* _BRIEF_
From the line that contains "## 2. What is varied" through the line that contains "The cell repeats", output every line of the listing below exactly and leave out all the rest.

* _DATA LISTING_
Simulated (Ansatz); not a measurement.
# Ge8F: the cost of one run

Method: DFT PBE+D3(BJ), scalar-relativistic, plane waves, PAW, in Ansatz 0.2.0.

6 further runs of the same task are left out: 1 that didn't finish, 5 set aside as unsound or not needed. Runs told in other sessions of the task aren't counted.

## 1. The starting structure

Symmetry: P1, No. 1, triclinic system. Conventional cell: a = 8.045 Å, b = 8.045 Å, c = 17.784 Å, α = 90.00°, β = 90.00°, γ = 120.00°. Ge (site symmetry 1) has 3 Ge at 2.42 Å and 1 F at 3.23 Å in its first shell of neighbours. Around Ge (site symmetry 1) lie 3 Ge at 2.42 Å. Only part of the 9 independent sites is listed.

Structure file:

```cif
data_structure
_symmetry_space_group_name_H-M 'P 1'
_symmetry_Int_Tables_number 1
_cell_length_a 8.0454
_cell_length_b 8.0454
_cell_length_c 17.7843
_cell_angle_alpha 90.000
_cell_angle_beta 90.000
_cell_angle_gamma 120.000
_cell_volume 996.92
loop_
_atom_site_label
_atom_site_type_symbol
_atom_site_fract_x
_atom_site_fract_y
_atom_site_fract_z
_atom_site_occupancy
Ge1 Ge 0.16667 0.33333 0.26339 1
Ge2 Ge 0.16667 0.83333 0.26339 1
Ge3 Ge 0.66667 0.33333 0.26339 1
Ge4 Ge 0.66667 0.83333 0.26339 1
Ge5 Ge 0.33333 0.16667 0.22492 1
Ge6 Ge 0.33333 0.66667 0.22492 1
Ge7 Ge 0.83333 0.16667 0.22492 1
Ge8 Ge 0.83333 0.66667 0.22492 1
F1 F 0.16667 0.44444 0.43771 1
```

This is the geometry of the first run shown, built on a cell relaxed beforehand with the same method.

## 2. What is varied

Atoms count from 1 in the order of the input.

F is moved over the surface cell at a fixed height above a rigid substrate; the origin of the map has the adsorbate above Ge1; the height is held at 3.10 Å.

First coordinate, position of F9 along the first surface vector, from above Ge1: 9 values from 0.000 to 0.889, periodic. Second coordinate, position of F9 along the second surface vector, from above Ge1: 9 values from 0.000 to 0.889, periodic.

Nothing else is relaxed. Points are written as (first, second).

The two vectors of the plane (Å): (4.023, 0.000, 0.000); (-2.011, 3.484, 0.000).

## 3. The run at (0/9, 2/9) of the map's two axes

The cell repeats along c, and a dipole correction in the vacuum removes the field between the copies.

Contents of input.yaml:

* _EXERCISE ANSWER_
## 2. What is varied

Atoms count from 1 in the order of the input.

F is moved over the surface cell at a fixed height above a rigid substrate; the origin of the map has the adsorbate above Ge1; the height is held at 3.10 Å.

First coordinate, position of F9 along the first surface vector, from above Ge1: 9 values from 0.000 to 0.889, periodic. Second coordinate, position of F9 along the second surface vector, from above Ge1: 9 values from 0.000 to 0.889, periodic.

Nothing else is relaxed. Points are written as (first, second).

The two vectors of the plane (Å): (4.023, 0.000, 0.000); (-2.011, 3.484, 0.000).

## 3. The run at (0/9, 2/9) of the map's two axes

The cell repeats along c, and a dipole correction in the vacuum removes the field between the copies.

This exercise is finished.